Assignment:
Quote the records below word for word, please, from the very first line through the one that contains "Q: What changed between the two?", and nothing beyond it.

BEGIN Extracted information
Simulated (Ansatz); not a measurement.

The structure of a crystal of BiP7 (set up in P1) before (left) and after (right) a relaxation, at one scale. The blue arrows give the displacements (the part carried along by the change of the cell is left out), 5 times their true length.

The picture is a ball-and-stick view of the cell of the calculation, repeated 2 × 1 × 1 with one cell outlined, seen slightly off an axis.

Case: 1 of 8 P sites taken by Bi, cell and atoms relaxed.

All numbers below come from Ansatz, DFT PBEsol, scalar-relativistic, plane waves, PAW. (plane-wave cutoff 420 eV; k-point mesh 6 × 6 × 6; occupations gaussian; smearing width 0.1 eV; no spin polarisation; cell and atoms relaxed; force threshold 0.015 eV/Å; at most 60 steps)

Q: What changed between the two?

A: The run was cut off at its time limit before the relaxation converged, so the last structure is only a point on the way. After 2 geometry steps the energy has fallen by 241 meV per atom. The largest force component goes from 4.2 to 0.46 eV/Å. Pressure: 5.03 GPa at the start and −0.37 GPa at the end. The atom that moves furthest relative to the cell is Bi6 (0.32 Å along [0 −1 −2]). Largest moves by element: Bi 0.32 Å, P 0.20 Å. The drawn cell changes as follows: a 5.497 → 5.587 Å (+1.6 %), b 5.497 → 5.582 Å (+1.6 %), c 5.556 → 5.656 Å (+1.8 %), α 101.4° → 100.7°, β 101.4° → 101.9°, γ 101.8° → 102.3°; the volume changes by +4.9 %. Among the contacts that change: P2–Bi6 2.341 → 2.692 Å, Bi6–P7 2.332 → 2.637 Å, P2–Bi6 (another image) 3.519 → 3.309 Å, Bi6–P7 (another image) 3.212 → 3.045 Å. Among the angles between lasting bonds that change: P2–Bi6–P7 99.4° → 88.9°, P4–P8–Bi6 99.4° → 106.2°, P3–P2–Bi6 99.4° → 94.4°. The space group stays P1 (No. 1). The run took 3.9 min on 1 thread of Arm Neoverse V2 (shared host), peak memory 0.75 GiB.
END Extracted information

Result:
Simulated (Ansatz); not a measurement.

The structure of a crystal of BiP7 (set up in P1) before (left) and after (right) a relaxation, at one scale. The blue arrows give the displacements (the part carried along by the change of the cell is left out), 5 times their true length.

The picture is a ball-and-stick view of the cell of the calculation, repeated 2 × 1 × 1 with one cell outlined, seen slightly off an axis.

Case: 1 of 8 P sites taken by Bi, cell and atoms relaxed.

All numbers below come from Ansatz, DFT PBEsol, scalar-relativistic, plane waves, PAW. (plane-wave cutoff 420 eV; k-point mesh 6 × 6 × 6; occupations gaussian; smearing width 0.1 eV; no spin polarisation; cell and atoms relaxed; force threshold 0.015 eV/Å; at most 60 steps)

Q: What changed between the two?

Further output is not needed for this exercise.